━━━━━━━━━━━━━━━━

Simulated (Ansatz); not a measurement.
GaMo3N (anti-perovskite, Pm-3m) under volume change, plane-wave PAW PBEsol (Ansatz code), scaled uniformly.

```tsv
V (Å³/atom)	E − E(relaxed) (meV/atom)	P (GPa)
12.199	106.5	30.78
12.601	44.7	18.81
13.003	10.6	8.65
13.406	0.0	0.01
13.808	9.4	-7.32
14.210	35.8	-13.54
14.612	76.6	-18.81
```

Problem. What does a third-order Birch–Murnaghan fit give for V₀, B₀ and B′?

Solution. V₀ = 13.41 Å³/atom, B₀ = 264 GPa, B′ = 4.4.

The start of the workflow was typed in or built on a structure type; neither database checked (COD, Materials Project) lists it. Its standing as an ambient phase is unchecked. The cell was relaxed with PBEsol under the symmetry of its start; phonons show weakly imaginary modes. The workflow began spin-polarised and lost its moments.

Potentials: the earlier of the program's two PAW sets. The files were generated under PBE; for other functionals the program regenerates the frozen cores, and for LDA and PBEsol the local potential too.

━━━━━━━━━━━━━━━━

Exercise ::
Retype the records above, but only those lines that fall between the line containing "GaMo3N (anti-perovskite, Pm-3m)" and the line containing "The start of", with both of those lines included, exactly as written.

Solution ::
GaMo3N (anti-perovskite, Pm-3m) under volume change, plane-wave PAW PBEsol (Ansatz code), scaled uniformly.

```tsv
V (Å³/atom)	E − E(relaxed) (meV/atom)	P (GPa)
12.199	106.5	30.78
12.601	44.7	18.81
13.003	10.6	8.65
13.406	0.0	0.01
13.808	9.4	-7.32
14.210	35.8	-13.54
14.612	76.6	-18.81
```

Problem. What does a third-order Birch–Murnaghan fit give for V₀, B₀ and B′?

Solution. V₀ = 13.41 Å³/atom, B₀ = 264 GPa, B′ = 4.4.

The start of the workflow was typed in or built on a structure type; neither database checked (COD, Materials Project) lists it. Its standing as an ambient phase is unchecked. The cell was relaxed with PBEsol under the symmetry of its start; phonons show weakly imaginary modes. The workflow began spin-polarised and lost its moments.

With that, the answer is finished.